==================================================

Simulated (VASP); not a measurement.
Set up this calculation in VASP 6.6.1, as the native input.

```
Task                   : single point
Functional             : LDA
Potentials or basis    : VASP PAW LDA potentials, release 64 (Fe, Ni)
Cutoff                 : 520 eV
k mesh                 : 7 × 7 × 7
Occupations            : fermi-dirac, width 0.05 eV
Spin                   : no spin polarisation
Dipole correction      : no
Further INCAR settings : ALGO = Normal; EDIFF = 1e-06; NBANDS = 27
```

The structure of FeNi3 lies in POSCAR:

==================================================

Send back the whole listing above exactly, please.

Exercise solution:
Simulated (VASP); not a measurement.
Set up this calculation in VASP 6.6.1, as the native input.

```
Task                   : single point
Functional             : LDA
Potentials or basis    : VASP PAW LDA potentials, release 64 (Fe, Ni)
Cutoff                 : 520 eV
k mesh                 : 7 × 7 × 7
Occupations            : fermi-dirac, width 0.05 eV
Spin                   : no spin polarisation
Dipole correction      : no
Further INCAR settings : ALGO = Normal; EDIFF = 1e-06; NBANDS = 27
```

The structure of FeNi3 lies in POSCAR:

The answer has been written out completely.